RECORDED INFORMATION:
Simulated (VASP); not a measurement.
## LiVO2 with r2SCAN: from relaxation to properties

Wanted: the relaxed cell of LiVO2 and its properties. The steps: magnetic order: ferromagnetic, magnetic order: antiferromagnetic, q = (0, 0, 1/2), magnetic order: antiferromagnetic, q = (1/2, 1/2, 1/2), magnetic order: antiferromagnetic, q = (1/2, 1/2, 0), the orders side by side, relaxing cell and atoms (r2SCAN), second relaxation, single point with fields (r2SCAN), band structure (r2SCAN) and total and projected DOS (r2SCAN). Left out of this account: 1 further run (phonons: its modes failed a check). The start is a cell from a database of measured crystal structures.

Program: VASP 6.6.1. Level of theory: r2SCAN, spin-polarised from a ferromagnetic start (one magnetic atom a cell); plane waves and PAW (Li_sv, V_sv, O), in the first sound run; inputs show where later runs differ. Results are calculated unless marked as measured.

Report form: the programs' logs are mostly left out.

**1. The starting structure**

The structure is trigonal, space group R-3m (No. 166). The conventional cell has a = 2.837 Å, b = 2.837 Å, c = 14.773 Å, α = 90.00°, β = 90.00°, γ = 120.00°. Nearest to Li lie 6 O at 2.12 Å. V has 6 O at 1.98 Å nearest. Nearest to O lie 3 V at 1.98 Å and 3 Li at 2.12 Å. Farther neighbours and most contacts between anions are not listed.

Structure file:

REQUIRED ACTION: In the listing above, the lines from the one containing "The starting structure**" through the one containing "The structure is" must be set down exactly, with no other lines.

EXERCISE OUTPUT:
**1. The starting structure**

The structure is trigonal, space group R-3m (No. 166). The conventional cell has a = 2.837 Å, b = 2.837 Å, c = 14.773 Å, α = 90.00°, β = 90.00°, γ = 120.00°. Nearest to Li lie 6 O at 2.12 Å. V has 6 O at 1.98 Å nearest. Nearest to O lie 3 V at 1.98 Å and 3 Li at 2.12 Å. Farther neighbours and most contacts between anions are not listed.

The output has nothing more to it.